Work instruction
Could you reproduce every record below exactly as it stands?

Entries shown
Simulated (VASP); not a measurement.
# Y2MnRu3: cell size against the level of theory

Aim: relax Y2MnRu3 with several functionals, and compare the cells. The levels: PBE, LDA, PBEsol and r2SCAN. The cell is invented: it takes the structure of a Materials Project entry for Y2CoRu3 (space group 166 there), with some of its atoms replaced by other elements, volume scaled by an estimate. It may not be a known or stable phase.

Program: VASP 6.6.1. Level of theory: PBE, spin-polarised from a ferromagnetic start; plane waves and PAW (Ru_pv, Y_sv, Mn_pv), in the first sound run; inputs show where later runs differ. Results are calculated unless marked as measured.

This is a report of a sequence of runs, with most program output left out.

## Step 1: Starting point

Task result
Simulated (VASP); not a measurement.
# Y2MnRu3: cell size against the level of theory

Aim: relax Y2MnRu3 with several functionals, and compare the cells. The levels: PBE, LDA, PBEsol and r2SCAN. The cell is invented: it takes the structure of a Materials Project entry for Y2CoRu3 (space group 166 there), with some of its atoms replaced by other elements, volume scaled by an estimate. It may not be a known or stable phase.

Program: VASP 6.6.1. Level of theory: PBE, spin-polarised from a ferromagnetic start; plane waves and PAW (Ru_pv, Y_sv, Mn_pv), in the first sound run; inputs show where later runs differ. Results are calculated unless marked as measured.

This is a report of a sequence of runs, with most program output left out.

## Step 1: Starting point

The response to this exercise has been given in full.